◆ **Exercise**
Repeat exactly the lines of the listing below, please, starting with the first and ending with the line containing "for lower states."; leave out the rest.

========================================================================
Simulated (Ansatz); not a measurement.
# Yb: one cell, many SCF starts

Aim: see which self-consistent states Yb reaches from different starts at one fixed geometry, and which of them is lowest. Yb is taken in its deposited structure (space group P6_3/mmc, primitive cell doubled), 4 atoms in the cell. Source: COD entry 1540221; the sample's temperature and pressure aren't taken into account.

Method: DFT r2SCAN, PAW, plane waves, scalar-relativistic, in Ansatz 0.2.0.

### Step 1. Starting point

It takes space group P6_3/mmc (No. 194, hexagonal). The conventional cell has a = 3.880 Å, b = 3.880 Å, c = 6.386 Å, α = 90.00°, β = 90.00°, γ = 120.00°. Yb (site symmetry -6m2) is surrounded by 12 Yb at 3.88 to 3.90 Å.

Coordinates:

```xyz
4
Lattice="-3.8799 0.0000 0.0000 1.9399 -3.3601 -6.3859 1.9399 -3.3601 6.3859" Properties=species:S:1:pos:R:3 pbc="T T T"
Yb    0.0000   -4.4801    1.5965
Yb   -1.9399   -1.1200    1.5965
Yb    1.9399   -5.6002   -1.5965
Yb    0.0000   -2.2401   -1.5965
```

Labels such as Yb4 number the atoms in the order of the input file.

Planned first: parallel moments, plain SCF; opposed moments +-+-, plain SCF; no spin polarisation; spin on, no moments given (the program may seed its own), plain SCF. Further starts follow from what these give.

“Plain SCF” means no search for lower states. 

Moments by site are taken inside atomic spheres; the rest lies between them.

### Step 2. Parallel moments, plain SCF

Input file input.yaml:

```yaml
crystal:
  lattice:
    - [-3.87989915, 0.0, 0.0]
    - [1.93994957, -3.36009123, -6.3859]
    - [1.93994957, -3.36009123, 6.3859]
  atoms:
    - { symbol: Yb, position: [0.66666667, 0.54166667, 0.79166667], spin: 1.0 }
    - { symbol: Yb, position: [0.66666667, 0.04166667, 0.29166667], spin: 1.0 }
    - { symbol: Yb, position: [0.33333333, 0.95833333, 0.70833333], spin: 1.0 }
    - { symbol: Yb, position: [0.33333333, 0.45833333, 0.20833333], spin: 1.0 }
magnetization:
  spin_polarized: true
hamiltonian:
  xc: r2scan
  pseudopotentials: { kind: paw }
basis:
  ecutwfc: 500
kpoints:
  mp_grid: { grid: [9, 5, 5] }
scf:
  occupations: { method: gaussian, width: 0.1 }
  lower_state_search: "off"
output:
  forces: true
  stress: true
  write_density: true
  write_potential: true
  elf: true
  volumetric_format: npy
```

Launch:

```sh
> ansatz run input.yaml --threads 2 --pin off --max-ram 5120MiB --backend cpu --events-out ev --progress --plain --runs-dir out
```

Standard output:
========================================================================

◆ **Answer box**
Simulated (Ansatz); not a measurement.
# Yb: one cell, many SCF starts

Aim: see which self-consistent states Yb reaches from different starts at one fixed geometry, and which of them is lowest. Yb is taken in its deposited structure (space group P6_3/mmc, primitive cell doubled), 4 atoms in the cell. Source: COD entry 1540221; the sample's temperature and pressure aren't taken into account.

Method: DFT r2SCAN, PAW, plane waves, scalar-relativistic, in Ansatz 0.2.0.

### Step 1. Starting point

It takes space group P6_3/mmc (No. 194, hexagonal). The conventional cell has a = 3.880 Å, b = 3.880 Å, c = 6.386 Å, α = 90.00°, β = 90.00°, γ = 120.00°. Yb (site symmetry -6m2) is surrounded by 12 Yb at 3.88 to 3.90 Å.

Coordinates:

```xyz
4
Lattice="-3.8799 0.0000 0.0000 1.9399 -3.3601 -6.3859 1.9399 -3.3601 6.3859" Properties=species:S:1:pos:R:3 pbc="T T T"
Yb    0.0000   -4.4801    1.5965
Yb   -1.9399   -1.1200    1.5965
Yb    1.9399   -5.6002   -1.5965
Yb    0.0000   -2.2401   -1.5965
```

Labels such as Yb4 number the atoms in the order of the input file.

Planned first: parallel moments, plain SCF; opposed moments +-+-, plain SCF; no spin polarisation; spin on, no moments given (the program may seed its own), plain SCF. Further starts follow from what these give.

“Plain SCF” means no search for lower states. 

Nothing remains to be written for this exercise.